=== Begin Enclosure ===

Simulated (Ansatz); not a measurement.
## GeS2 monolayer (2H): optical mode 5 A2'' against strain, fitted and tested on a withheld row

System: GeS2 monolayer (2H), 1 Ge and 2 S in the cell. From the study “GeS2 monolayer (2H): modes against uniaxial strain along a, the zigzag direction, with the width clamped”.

=== End Enclosure ===

## Work task:
Every record above needs to be copied exactly.

## Task output:
Simulated (Ansatz); not a measurement.
## GeS2 monolayer (2H): optical mode 5 A2'' against strain, fitted and tested on a withheld row

System: GeS2 monolayer (2H), 1 Ge and 2 S in the cell. From the study “GeS2 monolayer (2H): modes against uniaxial strain along a, the zigzag direction, with the width clamped”.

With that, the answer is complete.